····················
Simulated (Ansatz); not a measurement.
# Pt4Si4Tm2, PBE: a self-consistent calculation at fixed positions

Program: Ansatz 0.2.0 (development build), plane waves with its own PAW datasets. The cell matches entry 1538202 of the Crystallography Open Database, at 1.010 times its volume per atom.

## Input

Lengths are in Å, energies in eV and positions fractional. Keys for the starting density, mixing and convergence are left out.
····················

> **Action item**: The listing above needs to be retyped. Reproduce every line exactly.

> **Your response**:
Simulated (Ansatz); not a measurement.
# Pt4Si4Tm2, PBE: a self-consistent calculation at fixed positions

Program: Ansatz 0.2.0 (development build), plane waves with its own PAW datasets. The cell matches entry 1538202 of the Crystallography Open Database, at 1.010 times its volume per atom.

## Input

Lengths are in Å, energies in eV and positions fractional. Keys for the starting density, mixing and convergence are left out.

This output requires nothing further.